__Task item__. Below are some records; return all of them exactly as they are.

Excerpted records section start

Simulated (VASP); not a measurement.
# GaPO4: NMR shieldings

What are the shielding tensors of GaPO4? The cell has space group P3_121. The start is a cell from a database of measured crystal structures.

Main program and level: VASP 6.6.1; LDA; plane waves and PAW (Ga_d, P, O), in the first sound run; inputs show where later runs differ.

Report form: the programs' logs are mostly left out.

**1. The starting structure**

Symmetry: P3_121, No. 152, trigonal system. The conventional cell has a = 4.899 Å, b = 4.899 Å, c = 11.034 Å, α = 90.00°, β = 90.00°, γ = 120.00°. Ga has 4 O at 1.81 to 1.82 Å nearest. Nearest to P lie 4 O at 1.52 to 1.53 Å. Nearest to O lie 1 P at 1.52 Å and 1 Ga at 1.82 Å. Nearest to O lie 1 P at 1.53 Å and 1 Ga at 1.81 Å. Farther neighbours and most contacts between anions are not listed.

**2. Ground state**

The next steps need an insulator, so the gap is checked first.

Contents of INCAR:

Excerpted records section end

__Task solution__.
Simulated (VASP); not a measurement.
# GaPO4: NMR shieldings

What are the shielding tensors of GaPO4? The cell has space group P3_121. The start is a cell from a database of measured crystal structures.

Main program and level: VASP 6.6.1; LDA; plane waves and PAW (Ga_d, P, O), in the first sound run; inputs show where later runs differ.

Report form: the programs' logs are mostly left out.

**1. The starting structure**

Symmetry: P3_121, No. 152, trigonal system. The conventional cell has a = 4.899 Å, b = 4.899 Å, c = 11.034 Å, α = 90.00°, β = 90.00°, γ = 120.00°. Ga has 4 O at 1.81 to 1.82 Å nearest. Nearest to P lie 4 O at 1.52 to 1.53 Å. Nearest to O lie 1 P at 1.52 Å and 1 Ga at 1.82 Å. Nearest to O lie 1 P at 1.53 Å and 1 Ga at 1.81 Å. Farther neighbours and most contacts between anions are not listed.

**2. Ground state**

The next steps need an insulator, so the gap is checked first.

Contents of INCAR:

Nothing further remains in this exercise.